- **Task item**
Reproduce the entries below, please. Keep every character the same.

═══ Exercise data ═══
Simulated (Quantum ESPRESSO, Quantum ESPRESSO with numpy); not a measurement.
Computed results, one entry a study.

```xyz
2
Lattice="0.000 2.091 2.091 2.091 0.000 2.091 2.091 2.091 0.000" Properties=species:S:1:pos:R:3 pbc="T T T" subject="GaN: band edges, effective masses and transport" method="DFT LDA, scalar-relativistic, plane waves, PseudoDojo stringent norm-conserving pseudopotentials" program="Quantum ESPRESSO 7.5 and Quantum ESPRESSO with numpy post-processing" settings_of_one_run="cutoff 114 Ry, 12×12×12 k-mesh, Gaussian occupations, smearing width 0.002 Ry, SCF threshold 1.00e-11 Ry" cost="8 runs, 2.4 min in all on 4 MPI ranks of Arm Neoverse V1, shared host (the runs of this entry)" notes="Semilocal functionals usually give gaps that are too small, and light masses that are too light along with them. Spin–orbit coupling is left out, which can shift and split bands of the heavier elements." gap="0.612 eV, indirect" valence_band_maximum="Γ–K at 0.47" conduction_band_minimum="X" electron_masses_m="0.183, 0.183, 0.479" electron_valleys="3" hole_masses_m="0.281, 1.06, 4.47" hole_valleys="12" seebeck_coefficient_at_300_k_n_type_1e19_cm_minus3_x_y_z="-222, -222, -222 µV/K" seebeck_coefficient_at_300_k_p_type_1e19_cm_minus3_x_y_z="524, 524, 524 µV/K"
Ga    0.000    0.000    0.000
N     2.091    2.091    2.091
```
═══

- **Response**
Simulated (Quantum ESPRESSO, Quantum ESPRESSO with numpy); not a measurement.
Computed results, one entry a study.

```xyz
2
Lattice="0.000 2.091 2.091 2.091 0.000 2.091 2.091 2.091 0.000" Properties=species:S:1:pos:R:3 pbc="T T T" subject="GaN: band edges, effective masses and transport" method="DFT LDA, scalar-relativistic, plane waves, PseudoDojo stringent norm-conserving pseudopotentials" program="Quantum ESPRESSO 7.5 and Quantum ESPRESSO with numpy post-processing" settings_of_one_run="cutoff 114 Ry, 12×12×12 k-mesh, Gaussian occupations, smearing width 0.002 Ry, SCF threshold 1.00e-11 Ry" cost="8 runs, 2.4 min in all on 4 MPI ranks of Arm Neoverse V1, shared host (the runs of this entry)" notes="Semilocal functionals usually give gaps that are too small, and light masses that are too light along with them. Spin–orbit coupling is left out, which can shift and split bands of the heavier elements." gap="0.612 eV, indirect" valence_band_maximum="Γ–K at 0.47" conduction_band_minimum="X" electron_masses_m="0.183, 0.183, 0.479" electron_valleys="3" hole_masses_m="0.281, 1.06, 4.47" hole_valleys="12" seebeck_coefficient_at_300_k_n_type_1e19_cm_minus3_x_y_z="-222, -222, -222 µV/K" seebeck_coefficient_at_300_k_p_type_1e19_cm_minus3_x_y_z="524, 524, 524 µV/K"
Ga    0.000    0.000    0.000
N     2.091    2.091    2.091
```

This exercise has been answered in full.